-- -- --

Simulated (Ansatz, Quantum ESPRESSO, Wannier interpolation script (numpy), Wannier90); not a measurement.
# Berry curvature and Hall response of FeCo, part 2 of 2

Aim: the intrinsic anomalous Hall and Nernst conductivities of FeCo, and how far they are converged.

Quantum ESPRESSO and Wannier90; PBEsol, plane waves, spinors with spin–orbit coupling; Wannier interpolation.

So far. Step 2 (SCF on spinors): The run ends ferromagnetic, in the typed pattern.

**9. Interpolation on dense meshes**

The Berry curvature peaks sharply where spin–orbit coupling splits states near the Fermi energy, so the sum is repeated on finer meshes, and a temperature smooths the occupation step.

-- -- --

Word for word, restate the entries from the first line to the line that has "on dense meshes**", both included, and nothing else.

Simulated (Ansatz, Quantum ESPRESSO, Wannier interpolation script (numpy), Wannier90); not a measurement.
# Berry curvature and Hall response of FeCo, part 2 of 2

Aim: the intrinsic anomalous Hall and Nernst conductivities of FeCo, and how far they are converged.

Quantum ESPRESSO and Wannier90; PBEsol, plane waves, spinors with spin–orbit coupling; Wannier interpolation.

So far. Step 2 (SCF on spinors): The run ends ferromagnetic, in the typed pattern.

**9. Interpolation on dense meshes**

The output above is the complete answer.